BRIEF – Copy out the entries exactly. Print them in full.

DATA PROVIDED –
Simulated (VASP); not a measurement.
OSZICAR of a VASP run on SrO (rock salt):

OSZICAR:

WRITTEN SOLUTION –
Simulated (VASP); not a measurement.
OSZICAR of a VASP run on SrO (rock salt):

OSZICAR:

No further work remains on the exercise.